■ ■ ■ ■

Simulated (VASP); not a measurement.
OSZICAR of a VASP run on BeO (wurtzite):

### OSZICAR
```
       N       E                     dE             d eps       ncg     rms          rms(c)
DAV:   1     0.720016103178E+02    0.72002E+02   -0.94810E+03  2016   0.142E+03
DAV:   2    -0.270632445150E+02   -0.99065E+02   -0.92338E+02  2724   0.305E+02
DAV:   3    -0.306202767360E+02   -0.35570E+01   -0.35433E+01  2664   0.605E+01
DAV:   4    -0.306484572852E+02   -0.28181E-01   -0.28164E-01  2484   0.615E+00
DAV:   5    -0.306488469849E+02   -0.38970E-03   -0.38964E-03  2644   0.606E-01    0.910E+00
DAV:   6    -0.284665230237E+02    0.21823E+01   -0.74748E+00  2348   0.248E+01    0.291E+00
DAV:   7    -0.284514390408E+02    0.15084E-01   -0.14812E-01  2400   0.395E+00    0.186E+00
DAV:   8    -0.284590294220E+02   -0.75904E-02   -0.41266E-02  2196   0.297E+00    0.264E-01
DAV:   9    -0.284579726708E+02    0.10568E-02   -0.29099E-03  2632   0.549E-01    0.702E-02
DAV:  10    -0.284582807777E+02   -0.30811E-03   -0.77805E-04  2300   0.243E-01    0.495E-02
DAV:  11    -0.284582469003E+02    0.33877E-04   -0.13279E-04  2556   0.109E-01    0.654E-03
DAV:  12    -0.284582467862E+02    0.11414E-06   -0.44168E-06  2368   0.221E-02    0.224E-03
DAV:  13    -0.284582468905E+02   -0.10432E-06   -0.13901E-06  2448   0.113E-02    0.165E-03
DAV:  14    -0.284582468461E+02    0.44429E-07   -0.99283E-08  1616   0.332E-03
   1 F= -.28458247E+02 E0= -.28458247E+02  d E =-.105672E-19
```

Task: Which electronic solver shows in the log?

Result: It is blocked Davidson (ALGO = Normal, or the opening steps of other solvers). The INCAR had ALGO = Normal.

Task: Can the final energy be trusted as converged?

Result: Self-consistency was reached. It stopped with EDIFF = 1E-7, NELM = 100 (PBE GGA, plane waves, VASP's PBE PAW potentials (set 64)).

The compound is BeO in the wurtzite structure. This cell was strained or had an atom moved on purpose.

■ ■ ■ ■

ACTION ITEM
When you reach the line in the material above that holds "Task: Can the", begin reproducing lines exactly, and stop after the line that holds "Result: Self-consistency was".

TASK SOLUTION
Task: Can the final energy be trusted as converged?

Result: Self-consistency was reached. It stopped with EDIFF = 1E-7, NELM = 100 (PBE GGA, plane waves, VASP's PBE PAW potentials (set 64)).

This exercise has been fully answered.